[Start of Attachment]
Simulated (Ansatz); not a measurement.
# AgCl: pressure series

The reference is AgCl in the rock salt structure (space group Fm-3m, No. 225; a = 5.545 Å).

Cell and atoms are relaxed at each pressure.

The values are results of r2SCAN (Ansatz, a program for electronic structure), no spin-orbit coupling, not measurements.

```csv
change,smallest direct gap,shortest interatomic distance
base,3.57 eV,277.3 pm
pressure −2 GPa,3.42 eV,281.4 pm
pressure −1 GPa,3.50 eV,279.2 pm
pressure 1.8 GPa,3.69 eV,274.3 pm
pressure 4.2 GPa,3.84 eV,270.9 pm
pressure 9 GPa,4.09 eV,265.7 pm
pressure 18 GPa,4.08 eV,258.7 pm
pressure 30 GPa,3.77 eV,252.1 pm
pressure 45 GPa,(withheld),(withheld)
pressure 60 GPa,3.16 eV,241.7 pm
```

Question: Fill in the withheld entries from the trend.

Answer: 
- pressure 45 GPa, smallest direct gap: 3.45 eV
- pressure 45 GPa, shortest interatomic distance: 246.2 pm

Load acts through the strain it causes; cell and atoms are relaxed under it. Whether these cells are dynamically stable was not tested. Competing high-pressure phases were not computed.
[End of Attachment]

__Assignment__. When you answer, return the records above exactly as they stand.

__Answer box__.
Simulated (Ansatz); not a measurement.
# AgCl: pressure series

The reference is AgCl in the rock salt structure (space group Fm-3m, No. 225; a = 5.545 Å).

Cell and atoms are relaxed at each pressure.

The values are results of r2SCAN (Ansatz, a program for electronic structure), no spin-orbit coupling, not measurements.

```csv
change,smallest direct gap,shortest interatomic distance
base,3.57 eV,277.3 pm
pressure −2 GPa,3.42 eV,281.4 pm
pressure −1 GPa,3.50 eV,279.2 pm
pressure 1.8 GPa,3.69 eV,274.3 pm
pressure 4.2 GPa,3.84 eV,270.9 pm
pressure 9 GPa,4.09 eV,265.7 pm
pressure 18 GPa,4.08 eV,258.7 pm
pressure 30 GPa,3.77 eV,252.1 pm
pressure 45 GPa,(withheld),(withheld)
pressure 60 GPa,3.16 eV,241.7 pm
```

Question: Fill in the withheld entries from the trend.

Answer: 
- pressure 45 GPa, smallest direct gap: 3.45 eV
- pressure 45 GPa, shortest interatomic distance: 246.2 pm

Load acts through the strain it causes; cell and atoms are relaxed under it. Whether these cells are dynamically stable was not tested. Competing high-pressure phases were not computed.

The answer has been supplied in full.